> **Work order**: An exact reproduction of every record is required.

> **Available data**:
++++

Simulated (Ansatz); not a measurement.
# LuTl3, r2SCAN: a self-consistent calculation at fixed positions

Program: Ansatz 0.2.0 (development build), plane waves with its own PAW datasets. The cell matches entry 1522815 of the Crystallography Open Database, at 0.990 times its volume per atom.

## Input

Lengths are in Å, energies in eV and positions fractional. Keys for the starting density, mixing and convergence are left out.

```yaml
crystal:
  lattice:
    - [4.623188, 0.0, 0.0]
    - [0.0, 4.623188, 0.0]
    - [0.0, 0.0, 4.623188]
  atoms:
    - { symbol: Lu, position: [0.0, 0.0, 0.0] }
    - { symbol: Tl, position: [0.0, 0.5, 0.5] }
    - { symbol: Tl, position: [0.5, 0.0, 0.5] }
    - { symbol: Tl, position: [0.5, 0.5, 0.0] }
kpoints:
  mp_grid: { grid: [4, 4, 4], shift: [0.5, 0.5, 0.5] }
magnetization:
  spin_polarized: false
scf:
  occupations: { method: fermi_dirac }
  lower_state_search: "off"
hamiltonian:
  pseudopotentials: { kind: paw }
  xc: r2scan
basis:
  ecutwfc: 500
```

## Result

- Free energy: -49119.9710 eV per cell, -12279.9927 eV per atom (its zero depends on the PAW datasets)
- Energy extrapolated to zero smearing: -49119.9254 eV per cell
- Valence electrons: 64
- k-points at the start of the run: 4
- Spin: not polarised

++++

> **Response area**:
Simulated (Ansatz); not a measurement.
# LuTl3, r2SCAN: a self-consistent calculation at fixed positions

Program: Ansatz 0.2.0 (development build), plane waves with its own PAW datasets. The cell matches entry 1522815 of the Crystallography Open Database, at 0.990 times its volume per atom.

## Input

Lengths are in Å, energies in eV and positions fractional. Keys for the starting density, mixing and convergence are left out.

```yaml
crystal:
  lattice:
    - [4.623188, 0.0, 0.0]
    - [0.0, 4.623188, 0.0]
    - [0.0, 0.0, 4.623188]
  atoms:
    - { symbol: Lu, position: [0.0, 0.0, 0.0] }
    - { symbol: Tl, position: [0.0, 0.5, 0.5] }
    - { symbol: Tl, position: [0.5, 0.0, 0.5] }
    - { symbol: Tl, position: [0.5, 0.5, 0.0] }
kpoints:
  mp_grid: { grid: [4, 4, 4], shift: [0.5, 0.5, 0.5] }
magnetization:
  spin_polarized: false
scf:
  occupations: { method: fermi_dirac }
  lower_state_search: "off"
hamiltonian:
  pseudopotentials: { kind: paw }
  xc: r2scan
basis:
  ecutwfc: 500
```

## Result

- Free energy: -49119.9710 eV per cell, -12279.9927 eV per atom (its zero depends on the PAW datasets)
- Energy extrapolated to zero smearing: -49119.9254 eV per cell
- Valence electrons: 64
- k-points at the start of the run: 4
- Spin: not polarised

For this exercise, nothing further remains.